================================

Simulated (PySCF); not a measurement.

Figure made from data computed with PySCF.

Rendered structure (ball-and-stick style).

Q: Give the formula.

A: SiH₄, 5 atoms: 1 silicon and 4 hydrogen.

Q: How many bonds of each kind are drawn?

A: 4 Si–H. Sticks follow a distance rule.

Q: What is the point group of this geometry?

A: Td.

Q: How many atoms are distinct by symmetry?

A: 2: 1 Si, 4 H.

================================

WORK REQUEST —
Would you reproduce the full listing without changing a single word?

WRITTEN ANSWER —
Simulated (PySCF); not a measurement.

Figure made from data computed with PySCF.

Rendered structure (ball-and-stick style).

Q: Give the formula.

A: SiH₄, 5 atoms: 1 silicon and 4 hydrogen.

Q: How many bonds of each kind are drawn?

A: 4 Si–H. Sticks follow a distance rule.

Q: What is the point group of this geometry?

A: Td.

Q: How many atoms are distinct by symmetry?

A: 2: 1 Si, 4 H.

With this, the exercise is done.